▶ [Task item] Quote the entries below from the line with "Method of run" through the line with "The geometry comes", both ends included, and only those lines.

▶ [Dataset records]
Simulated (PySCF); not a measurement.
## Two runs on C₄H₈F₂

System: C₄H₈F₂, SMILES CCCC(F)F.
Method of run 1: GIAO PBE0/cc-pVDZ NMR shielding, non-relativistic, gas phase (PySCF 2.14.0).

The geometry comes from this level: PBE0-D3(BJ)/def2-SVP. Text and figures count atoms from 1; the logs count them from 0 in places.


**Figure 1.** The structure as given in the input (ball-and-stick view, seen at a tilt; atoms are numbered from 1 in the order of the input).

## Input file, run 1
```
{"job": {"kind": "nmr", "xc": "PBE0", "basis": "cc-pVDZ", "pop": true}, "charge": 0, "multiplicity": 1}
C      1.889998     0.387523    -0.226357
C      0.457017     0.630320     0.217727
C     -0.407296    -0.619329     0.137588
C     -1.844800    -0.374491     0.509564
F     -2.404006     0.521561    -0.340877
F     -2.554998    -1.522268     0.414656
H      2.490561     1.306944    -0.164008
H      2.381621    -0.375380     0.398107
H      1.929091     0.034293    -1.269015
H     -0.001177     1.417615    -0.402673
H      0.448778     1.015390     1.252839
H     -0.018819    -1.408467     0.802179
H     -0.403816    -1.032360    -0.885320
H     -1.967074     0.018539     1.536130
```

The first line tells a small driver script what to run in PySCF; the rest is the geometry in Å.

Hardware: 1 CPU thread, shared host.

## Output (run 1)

▶ [Your solution]
Method of run 1: GIAO PBE0/cc-pVDZ NMR shielding, non-relativistic, gas phase (PySCF 2.14.0).

The geometry comes from this level: PBE0-D3(BJ)/def2-SVP. Text and figures count atoms from 1; the logs count them from 0 in places.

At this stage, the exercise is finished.